☆ ☆ ☆ ☆ ☆ ☆ ☆
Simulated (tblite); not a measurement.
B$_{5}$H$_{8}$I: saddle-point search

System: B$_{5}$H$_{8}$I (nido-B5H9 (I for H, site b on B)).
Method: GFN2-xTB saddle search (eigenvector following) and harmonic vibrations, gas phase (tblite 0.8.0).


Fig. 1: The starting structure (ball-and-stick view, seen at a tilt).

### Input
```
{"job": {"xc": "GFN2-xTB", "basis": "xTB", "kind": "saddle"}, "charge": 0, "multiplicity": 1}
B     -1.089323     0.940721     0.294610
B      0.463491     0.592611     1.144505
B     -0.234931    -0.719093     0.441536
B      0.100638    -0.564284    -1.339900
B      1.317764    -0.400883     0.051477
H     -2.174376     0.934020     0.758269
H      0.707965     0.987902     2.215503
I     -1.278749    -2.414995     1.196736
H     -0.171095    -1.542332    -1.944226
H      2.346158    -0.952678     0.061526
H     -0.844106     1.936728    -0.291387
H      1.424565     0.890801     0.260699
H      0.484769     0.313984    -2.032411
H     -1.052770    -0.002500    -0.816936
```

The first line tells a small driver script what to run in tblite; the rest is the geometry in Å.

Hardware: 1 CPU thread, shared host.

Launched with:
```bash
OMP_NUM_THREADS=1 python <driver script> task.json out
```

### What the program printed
☆ ☆ ☆ ☆ ☆ ☆ ☆

* _Work instruction_:
Taking no liberties, give the material above again in full.

* _Exercise result_:
Simulated (tblite); not a measurement.
B$_{5}$H$_{8}$I: saddle-point search

System: B$_{5}$H$_{8}$I (nido-B5H9 (I for H, site b on B)).
Method: GFN2-xTB saddle search (eigenvector following) and harmonic vibrations, gas phase (tblite 0.8.0).


Fig. 1: The starting structure (ball-and-stick view, seen at a tilt).

### Input
```
{"job": {"xc": "GFN2-xTB", "basis": "xTB", "kind": "saddle"}, "charge": 0, "multiplicity": 1}
B     -1.089323     0.940721     0.294610
B      0.463491     0.592611     1.144505
B     -0.234931    -0.719093     0.441536
B      0.100638    -0.564284    -1.339900
B      1.317764    -0.400883     0.051477
H     -2.174376     0.934020     0.758269
H      0.707965     0.987902     2.215503
I     -1.278749    -2.414995     1.196736
H     -0.171095    -1.542332    -1.944226
H      2.346158    -0.952678     0.061526
H     -0.844106     1.936728    -0.291387
H      1.424565     0.890801     0.260699
H      0.484769     0.313984    -2.032411
H     -1.052770    -0.002500    -0.816936
```

The first line tells a small driver script what to run in tblite; the rest is the geometry in Å.

Hardware: 1 CPU thread, shared host.

Launched with:
```bash
OMP_NUM_THREADS=1 python <driver script> task.json out
```

### What the program printed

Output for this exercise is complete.